[REQUIRED ACTION] Print every line of the records below exactly as it reads.

- - -
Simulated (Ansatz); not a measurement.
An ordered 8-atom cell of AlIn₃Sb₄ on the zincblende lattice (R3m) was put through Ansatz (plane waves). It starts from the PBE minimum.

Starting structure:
- - -

[EXERCISE RESULT]
Simulated (Ansatz); not a measurement.
An ordered 8-atom cell of AlIn₃Sb₄ on the zincblende lattice (R3m) was put through Ansatz (plane waves). It starts from the PBE minimum.

Starting structure:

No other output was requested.